ACTIVITY.
Look through the data below and extract, unchanged, the lines from the one that contains "O 6 | 5.71 |" to the one that contains "-23.4 | -0.18 |", both included.

DATASET CONTENT.
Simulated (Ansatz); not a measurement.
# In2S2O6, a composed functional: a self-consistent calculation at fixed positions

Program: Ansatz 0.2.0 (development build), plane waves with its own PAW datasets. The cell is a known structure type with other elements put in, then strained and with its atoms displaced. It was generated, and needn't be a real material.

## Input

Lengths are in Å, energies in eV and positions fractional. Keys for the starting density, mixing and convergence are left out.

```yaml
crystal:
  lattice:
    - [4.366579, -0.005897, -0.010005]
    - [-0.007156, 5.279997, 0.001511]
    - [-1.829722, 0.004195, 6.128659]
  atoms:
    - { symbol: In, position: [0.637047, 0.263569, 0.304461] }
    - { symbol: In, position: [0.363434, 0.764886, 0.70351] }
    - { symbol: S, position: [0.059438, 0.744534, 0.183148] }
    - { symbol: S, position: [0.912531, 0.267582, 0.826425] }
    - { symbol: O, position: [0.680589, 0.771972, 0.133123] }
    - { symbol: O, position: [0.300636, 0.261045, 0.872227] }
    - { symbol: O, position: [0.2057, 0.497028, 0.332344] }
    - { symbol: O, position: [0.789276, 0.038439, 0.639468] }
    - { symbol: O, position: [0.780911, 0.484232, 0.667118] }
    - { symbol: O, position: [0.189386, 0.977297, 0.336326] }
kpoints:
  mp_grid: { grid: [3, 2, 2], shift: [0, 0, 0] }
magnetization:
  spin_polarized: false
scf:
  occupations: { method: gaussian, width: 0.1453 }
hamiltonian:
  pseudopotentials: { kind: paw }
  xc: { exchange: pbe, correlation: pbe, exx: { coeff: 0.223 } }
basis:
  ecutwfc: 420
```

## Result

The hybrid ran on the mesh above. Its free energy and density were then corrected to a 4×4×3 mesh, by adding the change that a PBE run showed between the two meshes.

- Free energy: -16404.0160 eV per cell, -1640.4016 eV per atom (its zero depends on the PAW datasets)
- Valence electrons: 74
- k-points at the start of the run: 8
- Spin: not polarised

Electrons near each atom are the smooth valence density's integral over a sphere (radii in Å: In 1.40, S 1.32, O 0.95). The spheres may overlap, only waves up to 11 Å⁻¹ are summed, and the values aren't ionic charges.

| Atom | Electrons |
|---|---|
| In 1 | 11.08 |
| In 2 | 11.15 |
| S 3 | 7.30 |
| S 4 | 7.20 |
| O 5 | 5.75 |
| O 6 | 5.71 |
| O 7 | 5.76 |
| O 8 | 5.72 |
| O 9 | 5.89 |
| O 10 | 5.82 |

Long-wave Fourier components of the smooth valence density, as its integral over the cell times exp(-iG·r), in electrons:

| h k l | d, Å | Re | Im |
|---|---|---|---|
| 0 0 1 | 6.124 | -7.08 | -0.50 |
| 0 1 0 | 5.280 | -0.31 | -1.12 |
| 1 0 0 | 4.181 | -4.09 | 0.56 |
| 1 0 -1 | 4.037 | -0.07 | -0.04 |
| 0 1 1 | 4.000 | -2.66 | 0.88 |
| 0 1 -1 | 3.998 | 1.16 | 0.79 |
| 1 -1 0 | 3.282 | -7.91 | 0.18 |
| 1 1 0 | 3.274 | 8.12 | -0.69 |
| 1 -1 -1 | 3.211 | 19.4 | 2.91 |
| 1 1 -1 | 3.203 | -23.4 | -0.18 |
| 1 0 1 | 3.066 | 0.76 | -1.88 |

EXERCISE RESPONSE.
| O 6 | 5.71 |
| O 7 | 5.76 |
| O 8 | 5.72 |
| O 9 | 5.89 |
| O 10 | 5.82 |

Long-wave Fourier components of the smooth valence density, as its integral over the cell times exp(-iG·r), in electrons:

| h k l | d, Å | Re | Im |
|---|---|---|---|
| 0 0 1 | 6.124 | -7.08 | -0.50 |
| 0 1 0 | 5.280 | -0.31 | -1.12 |
| 1 0 0 | 4.181 | -4.09 | 0.56 |
| 1 0 -1 | 4.037 | -0.07 | -0.04 |
| 0 1 1 | 4.000 | -2.66 | 0.88 |
| 0 1 -1 | 3.998 | 1.16 | 0.79 |
| 1 -1 0 | 3.282 | -7.91 | 0.18 |
| 1 1 0 | 3.274 | 8.12 | -0.69 |
| 1 -1 -1 | 3.211 | 19.4 | 2.91 |
| 1 1 -1 | 3.203 | -23.4 | -0.18 |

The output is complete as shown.